Data to examine:
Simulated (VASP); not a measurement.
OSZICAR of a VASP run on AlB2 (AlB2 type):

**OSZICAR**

Work request:
A precise copy of the whole listing is the expected answer.

Result:
Simulated (VASP); not a measurement.
OSZICAR of a VASP run on AlB2 (AlB2 type):

**OSZICAR**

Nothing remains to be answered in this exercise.